+++++
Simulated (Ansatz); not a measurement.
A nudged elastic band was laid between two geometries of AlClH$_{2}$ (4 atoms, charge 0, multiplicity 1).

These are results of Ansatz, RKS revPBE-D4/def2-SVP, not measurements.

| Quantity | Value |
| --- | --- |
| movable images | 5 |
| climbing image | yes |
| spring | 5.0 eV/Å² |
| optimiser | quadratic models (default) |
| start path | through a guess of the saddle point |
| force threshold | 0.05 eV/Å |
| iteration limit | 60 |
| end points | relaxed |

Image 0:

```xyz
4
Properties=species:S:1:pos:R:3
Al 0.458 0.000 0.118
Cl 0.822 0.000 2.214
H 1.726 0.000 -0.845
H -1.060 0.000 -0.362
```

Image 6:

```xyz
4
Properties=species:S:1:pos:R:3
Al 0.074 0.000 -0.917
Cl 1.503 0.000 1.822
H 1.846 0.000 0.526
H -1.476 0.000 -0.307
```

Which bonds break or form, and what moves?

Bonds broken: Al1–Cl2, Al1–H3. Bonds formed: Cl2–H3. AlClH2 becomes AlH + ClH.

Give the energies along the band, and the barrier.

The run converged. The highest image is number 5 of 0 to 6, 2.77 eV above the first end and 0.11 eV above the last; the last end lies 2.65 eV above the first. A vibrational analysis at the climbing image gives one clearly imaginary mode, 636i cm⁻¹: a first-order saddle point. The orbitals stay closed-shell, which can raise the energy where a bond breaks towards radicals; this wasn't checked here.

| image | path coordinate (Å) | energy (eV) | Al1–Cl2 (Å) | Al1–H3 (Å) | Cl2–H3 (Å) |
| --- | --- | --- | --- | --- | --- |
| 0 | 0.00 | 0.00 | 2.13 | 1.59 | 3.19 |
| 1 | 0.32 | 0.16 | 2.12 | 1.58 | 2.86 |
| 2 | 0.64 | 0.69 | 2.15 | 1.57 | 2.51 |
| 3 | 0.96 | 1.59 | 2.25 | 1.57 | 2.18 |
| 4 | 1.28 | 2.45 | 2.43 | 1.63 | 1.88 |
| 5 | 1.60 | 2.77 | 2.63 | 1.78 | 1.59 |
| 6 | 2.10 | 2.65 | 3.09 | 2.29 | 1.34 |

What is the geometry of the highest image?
+++++

Copy the records above exactly, please, but only from the first line through the line containing "Which bonds break or form, and what moves?".

- _WRITTEN RESPONSE_:
Simulated (Ansatz); not a measurement.
A nudged elastic band was laid between two geometries of AlClH$_{2}$ (4 atoms, charge 0, multiplicity 1).

These are results of Ansatz, RKS revPBE-D4/def2-SVP, not measurements.

| Quantity | Value |
| --- | --- |
| movable images | 5 |
| climbing image | yes |
| spring | 5.0 eV/Å² |
| optimiser | quadratic models (default) |
| start path | through a guess of the saddle point |
| force threshold | 0.05 eV/Å |
| iteration limit | 60 |
| end points | relaxed |

Image 0:

```xyz
4
Properties=species:S:1:pos:R:3
Al 0.458 0.000 0.118
Cl 0.822 0.000 2.214
H 1.726 0.000 -0.845
H -1.060 0.000 -0.362
```

Image 6:

```xyz
4
Properties=species:S:1:pos:R:3
Al 0.074 0.000 -0.917
Cl 1.503 0.000 1.822
H 1.846 0.000 0.526
H -1.476 0.000 -0.307
```

Which bonds break or form, and what moves?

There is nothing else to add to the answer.